Work order: Return the data below exactly, stopping after the line with "the formation energy?".

Dataset extract:
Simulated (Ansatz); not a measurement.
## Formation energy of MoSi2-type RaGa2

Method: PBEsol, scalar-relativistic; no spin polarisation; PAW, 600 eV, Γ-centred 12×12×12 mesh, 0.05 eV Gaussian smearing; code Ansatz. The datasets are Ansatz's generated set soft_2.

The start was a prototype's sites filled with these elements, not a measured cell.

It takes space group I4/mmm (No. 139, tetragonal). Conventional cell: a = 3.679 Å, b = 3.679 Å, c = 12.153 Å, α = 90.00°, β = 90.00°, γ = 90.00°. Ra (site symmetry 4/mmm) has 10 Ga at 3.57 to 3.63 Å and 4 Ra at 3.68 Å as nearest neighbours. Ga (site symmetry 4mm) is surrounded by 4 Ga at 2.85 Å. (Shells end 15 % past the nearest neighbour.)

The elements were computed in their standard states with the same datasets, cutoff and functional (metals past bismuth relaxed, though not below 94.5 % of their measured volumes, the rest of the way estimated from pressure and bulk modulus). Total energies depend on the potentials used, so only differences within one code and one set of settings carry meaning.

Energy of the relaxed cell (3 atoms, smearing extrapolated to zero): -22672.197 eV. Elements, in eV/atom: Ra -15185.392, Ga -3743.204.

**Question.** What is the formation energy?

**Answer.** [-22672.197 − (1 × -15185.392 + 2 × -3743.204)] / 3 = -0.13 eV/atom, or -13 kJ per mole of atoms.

Task response:
Simulated (Ansatz); not a measurement.
## Formation energy of MoSi2-type RaGa2

Method: PBEsol, scalar-relativistic; no spin polarisation; PAW, 600 eV, Γ-centred 12×12×12 mesh, 0.05 eV Gaussian smearing; code Ansatz. The datasets are Ansatz's generated set soft_2.

The start was a prototype's sites filled with these elements, not a measured cell.

It takes space group I4/mmm (No. 139, tetragonal). Conventional cell: a = 3.679 Å, b = 3.679 Å, c = 12.153 Å, α = 90.00°, β = 90.00°, γ = 90.00°. Ra (site symmetry 4/mmm) has 10 Ga at 3.57 to 3.63 Å and 4 Ra at 3.68 Å as nearest neighbours. Ga (site symmetry 4mm) is surrounded by 4 Ga at 2.85 Å. (Shells end 15 % past the nearest neighbour.)

The elements were computed in their standard states with the same datasets, cutoff and functional (metals past bismuth relaxed, though not below 94.5 % of their measured volumes, the rest of the way estimated from pressure and bulk modulus). Total energies depend on the potentials used, so only differences within one code and one set of settings carry meaning.

Energy of the relaxed cell (3 atoms, smearing extrapolated to zero): -22672.197 eV. Elements, in eV/atom: Ra -15185.392, Ga -3743.204.

**Question.** What is the formation energy?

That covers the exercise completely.